- RECORDED INFORMATION
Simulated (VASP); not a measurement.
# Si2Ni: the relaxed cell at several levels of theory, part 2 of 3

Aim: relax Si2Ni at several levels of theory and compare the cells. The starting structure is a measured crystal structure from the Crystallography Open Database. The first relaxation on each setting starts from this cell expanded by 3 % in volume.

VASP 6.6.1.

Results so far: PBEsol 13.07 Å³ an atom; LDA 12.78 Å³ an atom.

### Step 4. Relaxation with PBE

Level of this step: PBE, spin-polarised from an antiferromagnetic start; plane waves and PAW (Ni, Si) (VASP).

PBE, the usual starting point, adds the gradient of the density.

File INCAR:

- TASK ITEM
Restate the data word for word. Begin at its first line, end at the line that contains "# Si2Ni: the", and include both.

- REPLY
Simulated (VASP); not a measurement.
# Si2Ni: the relaxed cell at several levels of theory, part 2 of 3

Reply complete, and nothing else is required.